• _Entries shown_:
-.-.-

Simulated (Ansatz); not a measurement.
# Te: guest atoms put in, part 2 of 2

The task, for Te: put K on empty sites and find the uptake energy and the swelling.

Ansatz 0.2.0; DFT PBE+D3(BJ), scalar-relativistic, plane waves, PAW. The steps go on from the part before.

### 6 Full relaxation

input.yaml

-.-.-

• _Assigned task_:
Repeat exactly the lines of the listing from its first line through the line that holds "### 6 Full relaxation". Nothing else should appear.

• _Exercise solution_:
Simulated (Ansatz); not a measurement.
# Te: guest atoms put in, part 2 of 2

The task, for Te: put K on empty sites and find the uptake energy and the swelling.

Ansatz 0.2.0; DFT PBE+D3(BJ), scalar-relativistic, plane waves, PAW. The steps go on from the part before.

### 6 Full relaxation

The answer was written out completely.